▸ Required action: Every record needs to be set down again without a single difference.

▸ Data to examine:
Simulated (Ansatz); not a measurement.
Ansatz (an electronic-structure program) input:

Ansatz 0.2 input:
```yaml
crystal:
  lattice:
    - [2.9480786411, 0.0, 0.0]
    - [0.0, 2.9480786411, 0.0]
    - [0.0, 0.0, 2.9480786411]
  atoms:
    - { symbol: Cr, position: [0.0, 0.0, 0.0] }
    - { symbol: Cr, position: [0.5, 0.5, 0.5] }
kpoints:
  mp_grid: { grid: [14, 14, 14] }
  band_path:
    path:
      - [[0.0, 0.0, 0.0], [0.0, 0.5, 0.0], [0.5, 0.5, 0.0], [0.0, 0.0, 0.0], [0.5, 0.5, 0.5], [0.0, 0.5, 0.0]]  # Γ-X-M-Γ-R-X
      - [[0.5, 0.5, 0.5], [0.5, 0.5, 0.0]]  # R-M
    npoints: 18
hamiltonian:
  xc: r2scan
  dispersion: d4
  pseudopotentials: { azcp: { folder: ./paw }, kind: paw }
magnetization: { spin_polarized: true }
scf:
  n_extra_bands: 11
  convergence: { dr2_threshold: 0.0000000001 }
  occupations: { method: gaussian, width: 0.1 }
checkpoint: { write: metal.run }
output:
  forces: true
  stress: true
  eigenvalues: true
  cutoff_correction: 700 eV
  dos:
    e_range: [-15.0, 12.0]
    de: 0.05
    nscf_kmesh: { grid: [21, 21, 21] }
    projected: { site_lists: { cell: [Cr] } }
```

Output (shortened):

▸ Exercise result:
Simulated (Ansatz); not a measurement.
Ansatz (an electronic-structure program) input:

Ansatz 0.2 input:
```yaml
crystal:
  lattice:
    - [2.9480786411, 0.0, 0.0]
    - [0.0, 2.9480786411, 0.0]
    - [0.0, 0.0, 2.9480786411]
  atoms:
    - { symbol: Cr, position: [0.0, 0.0, 0.0] }
    - { symbol: Cr, position: [0.5, 0.5, 0.5] }
kpoints:
  mp_grid: { grid: [14, 14, 14] }
  band_path:
    path:
      - [[0.0, 0.0, 0.0], [0.0, 0.5, 0.0], [0.5, 0.5, 0.0], [0.0, 0.0, 0.0], [0.5, 0.5, 0.5], [0.0, 0.5, 0.0]]  # Γ-X-M-Γ-R-X
      - [[0.5, 0.5, 0.5], [0.5, 0.5, 0.0]]  # R-M
    npoints: 18
hamiltonian:
  xc: r2scan
  dispersion: d4
  pseudopotentials: { azcp: { folder: ./paw }, kind: paw }
magnetization: { spin_polarized: true }
scf:
  n_extra_bands: 11
  convergence: { dr2_threshold: 0.0000000001 }
  occupations: { method: gaussian, width: 0.1 }
checkpoint: { write: metal.run }
output:
  forces: true
  stress: true
  eigenvalues: true
  cutoff_correction: 700 eV
  dos:
    e_range: [-15.0, 12.0]
    de: 0.05
    nscf_kmesh: { grid: [21, 21, 21] }
    projected: { site_lists: { cell: [Cr] } }
```

Output (shortened):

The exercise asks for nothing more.